▸ **RECORD EXCERPTS**

——————

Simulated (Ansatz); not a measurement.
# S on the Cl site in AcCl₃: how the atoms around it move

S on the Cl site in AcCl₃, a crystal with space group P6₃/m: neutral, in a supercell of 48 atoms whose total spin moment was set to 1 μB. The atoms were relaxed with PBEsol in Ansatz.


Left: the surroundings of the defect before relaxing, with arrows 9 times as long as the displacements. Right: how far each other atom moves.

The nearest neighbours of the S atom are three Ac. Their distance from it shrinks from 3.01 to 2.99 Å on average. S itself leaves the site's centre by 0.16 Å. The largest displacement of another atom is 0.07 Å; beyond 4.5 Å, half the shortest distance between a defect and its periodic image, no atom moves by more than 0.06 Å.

——————

▸ **WORK REQUEST**
Using the material above, please reproduce each line exactly.

▸ **TASK RESPONSE**
Simulated (Ansatz); not a measurement.
# S on the Cl site in AcCl₃: how the atoms around it move

S on the Cl site in AcCl₃, a crystal with space group P6₃/m: neutral, in a supercell of 48 atoms whose total spin moment was set to 1 μB. The atoms were relaxed with PBEsol in Ansatz.


Left: the surroundings of the defect before relaxing, with arrows 9 times as long as the displacements. Right: how far each other atom moves.

The nearest neighbours of the S atom are three Ac. Their distance from it shrinks from 3.01 to 2.99 Å on average. S itself leaves the site's centre by 0.16 Å. The largest displacement of another atom is 0.07 Å; beyond 4.5 Å, half the shortest distance between a defect and its periodic image, no atom moves by more than 0.06 Å.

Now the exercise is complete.